Action item
Copy the lines exactly as they appear, starting with the first line of the records and ending with the line that contains "All numbers below".

START Records supplied
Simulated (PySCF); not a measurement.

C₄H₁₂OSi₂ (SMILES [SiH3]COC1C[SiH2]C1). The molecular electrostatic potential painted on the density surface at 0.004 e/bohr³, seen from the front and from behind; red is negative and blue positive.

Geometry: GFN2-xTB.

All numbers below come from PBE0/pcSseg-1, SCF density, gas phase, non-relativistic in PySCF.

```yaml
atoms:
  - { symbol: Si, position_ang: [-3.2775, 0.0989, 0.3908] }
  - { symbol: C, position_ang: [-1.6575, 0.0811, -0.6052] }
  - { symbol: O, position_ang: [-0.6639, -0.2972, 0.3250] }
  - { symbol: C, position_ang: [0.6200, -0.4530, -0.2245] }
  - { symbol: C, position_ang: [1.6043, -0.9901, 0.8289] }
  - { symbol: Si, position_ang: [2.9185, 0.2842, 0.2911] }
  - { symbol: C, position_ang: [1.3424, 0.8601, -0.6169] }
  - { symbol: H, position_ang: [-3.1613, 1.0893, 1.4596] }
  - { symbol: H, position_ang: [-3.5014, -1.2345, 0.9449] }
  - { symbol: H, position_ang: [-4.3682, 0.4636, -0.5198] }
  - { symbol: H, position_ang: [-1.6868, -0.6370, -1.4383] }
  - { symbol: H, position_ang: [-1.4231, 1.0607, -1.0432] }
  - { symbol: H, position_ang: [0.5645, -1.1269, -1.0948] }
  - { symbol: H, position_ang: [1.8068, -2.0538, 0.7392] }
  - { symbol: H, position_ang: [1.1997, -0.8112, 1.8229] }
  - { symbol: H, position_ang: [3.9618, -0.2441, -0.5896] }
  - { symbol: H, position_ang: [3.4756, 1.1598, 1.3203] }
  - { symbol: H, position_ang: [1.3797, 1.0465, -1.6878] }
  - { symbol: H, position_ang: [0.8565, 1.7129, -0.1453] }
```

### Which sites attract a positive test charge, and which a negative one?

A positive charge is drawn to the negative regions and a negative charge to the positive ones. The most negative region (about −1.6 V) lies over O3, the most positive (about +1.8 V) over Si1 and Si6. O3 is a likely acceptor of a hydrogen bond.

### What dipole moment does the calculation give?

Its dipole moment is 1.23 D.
END Records supplied

Answer box
Simulated (PySCF); not a measurement.

C₄H₁₂OSi₂ (SMILES [SiH3]COC1C[SiH2]C1). The molecular electrostatic potential painted on the density surface at 0.004 e/bohr³, seen from the front and from behind; red is negative and blue positive.

Geometry: GFN2-xTB.

All numbers below come from PBE0/pcSseg-1, SCF density, gas phase, non-relativistic in PySCF.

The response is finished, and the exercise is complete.